> [Work instruction]:
Transcribe the entries below without alteration.

════════════════════

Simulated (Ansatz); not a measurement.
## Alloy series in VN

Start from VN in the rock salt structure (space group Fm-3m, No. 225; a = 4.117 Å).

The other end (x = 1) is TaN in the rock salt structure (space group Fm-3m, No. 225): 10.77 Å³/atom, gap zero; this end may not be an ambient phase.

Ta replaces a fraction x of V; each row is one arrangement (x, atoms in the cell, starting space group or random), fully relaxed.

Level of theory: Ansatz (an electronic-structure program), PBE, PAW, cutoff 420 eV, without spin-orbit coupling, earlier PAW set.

════════════════════

> [Written solution]:
Simulated (Ansatz); not a measurement.
## Alloy series in VN

Start from VN in the rock salt structure (space group Fm-3m, No. 225; a = 4.117 Å).

The other end (x = 1) is TaN in the rock salt structure (space group Fm-3m, No. 225): 10.77 Å³/atom, gap zero; this end may not be an ambient phase.

Ta replaces a fraction x of V; each row is one arrangement (x, atoms in the cell, starting space group or random), fully relaxed.

Level of theory: Ansatz (an electronic-structure program), PBE, PAW, cutoff 420 eV, without spin-orbit coupling, earlier PAW set.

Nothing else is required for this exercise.